Assigned task: Print the whole listing, unchanged.

Data extract:
-- Opening Marker --
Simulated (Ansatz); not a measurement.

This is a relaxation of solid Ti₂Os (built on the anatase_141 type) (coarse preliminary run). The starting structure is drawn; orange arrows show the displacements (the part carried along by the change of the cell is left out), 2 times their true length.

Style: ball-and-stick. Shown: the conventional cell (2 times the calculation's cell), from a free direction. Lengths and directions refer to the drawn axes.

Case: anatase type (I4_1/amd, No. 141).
-- Closing Marker --

Task answer:
Simulated (Ansatz); not a measurement.

This is a relaxation of solid Ti₂Os (built on the anatase_141 type) (coarse preliminary run). The starting structure is drawn; orange arrows show the displacements (the part carried along by the change of the cell is left out), 2 times their true length.

Style: ball-and-stick. Shown: the conventional cell (2 times the calculation's cell), from a free direction. Lengths and directions refer to the drawn axes.

Case: anatase type (I4_1/amd, No. 141).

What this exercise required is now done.